* _Assigned task_
Transcribe only part of the material below: the lines from the one containing "Forces in eV/Å, atoms" through the one containing "Wall time 2.4", inclusive, exactly as written.

* _Stored data_
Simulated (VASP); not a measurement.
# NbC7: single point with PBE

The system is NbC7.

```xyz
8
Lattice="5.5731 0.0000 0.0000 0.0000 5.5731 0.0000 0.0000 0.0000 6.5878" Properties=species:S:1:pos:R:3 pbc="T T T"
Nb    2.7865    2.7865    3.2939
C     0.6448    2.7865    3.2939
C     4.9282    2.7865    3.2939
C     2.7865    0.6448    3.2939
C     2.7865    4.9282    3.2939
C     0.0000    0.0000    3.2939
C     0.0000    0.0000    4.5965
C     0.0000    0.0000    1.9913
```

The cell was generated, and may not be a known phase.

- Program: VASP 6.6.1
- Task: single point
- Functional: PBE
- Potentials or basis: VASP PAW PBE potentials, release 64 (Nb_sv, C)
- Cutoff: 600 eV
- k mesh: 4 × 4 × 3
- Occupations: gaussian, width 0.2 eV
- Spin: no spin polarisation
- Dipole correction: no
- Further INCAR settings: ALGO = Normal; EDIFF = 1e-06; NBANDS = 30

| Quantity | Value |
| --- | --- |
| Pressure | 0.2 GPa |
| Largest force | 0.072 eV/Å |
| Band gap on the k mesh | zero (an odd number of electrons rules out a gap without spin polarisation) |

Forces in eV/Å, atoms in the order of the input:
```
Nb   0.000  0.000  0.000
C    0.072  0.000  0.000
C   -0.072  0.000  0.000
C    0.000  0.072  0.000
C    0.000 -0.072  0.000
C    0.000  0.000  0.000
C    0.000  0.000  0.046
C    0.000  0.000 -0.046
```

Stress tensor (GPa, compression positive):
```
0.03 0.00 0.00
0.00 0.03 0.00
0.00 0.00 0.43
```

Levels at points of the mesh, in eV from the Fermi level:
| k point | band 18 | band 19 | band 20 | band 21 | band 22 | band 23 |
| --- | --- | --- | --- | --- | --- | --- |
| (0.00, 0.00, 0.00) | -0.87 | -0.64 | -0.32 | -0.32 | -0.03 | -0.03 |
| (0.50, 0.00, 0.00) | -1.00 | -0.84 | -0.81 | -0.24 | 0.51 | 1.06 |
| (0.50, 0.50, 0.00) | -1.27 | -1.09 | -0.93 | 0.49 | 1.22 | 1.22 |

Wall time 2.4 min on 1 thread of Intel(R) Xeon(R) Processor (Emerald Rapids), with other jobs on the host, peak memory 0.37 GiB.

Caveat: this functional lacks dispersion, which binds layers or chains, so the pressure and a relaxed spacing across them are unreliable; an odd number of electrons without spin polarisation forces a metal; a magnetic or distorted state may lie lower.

* _Response_
Forces in eV/Å, atoms in the order of the input:
```
Nb   0.000  0.000  0.000
C    0.072  0.000  0.000
C   -0.072  0.000  0.000
C    0.000  0.072  0.000
C    0.000 -0.072  0.000
C    0.000  0.000  0.000
C    0.000  0.000  0.046
C    0.000  0.000 -0.046
```

Stress tensor (GPa, compression positive):
```
0.03 0.00 0.00
0.00 0.03 0.00
0.00 0.00 0.43
```

Levels at points of the mesh, in eV from the Fermi level:
| k point | band 18 | band 19 | band 20 | band 21 | band 22 | band 23 |
| --- | --- | --- | --- | --- | --- | --- |
| (0.00, 0.00, 0.00) | -0.87 | -0.64 | -0.32 | -0.32 | -0.03 | -0.03 |
| (0.50, 0.00, 0.00) | -1.00 | -0.84 | -0.81 | -0.24 | 0.51 | 1.06 |
| (0.50, 0.50, 0.00) | -1.27 | -1.09 | -0.93 | 0.49 | 1.22 | 1.22 |

Wall time 2.4 min on 1 thread of Intel(R) Xeon(R) Processor (Emerald Rapids), with other jobs on the host, peak memory 0.37 GiB.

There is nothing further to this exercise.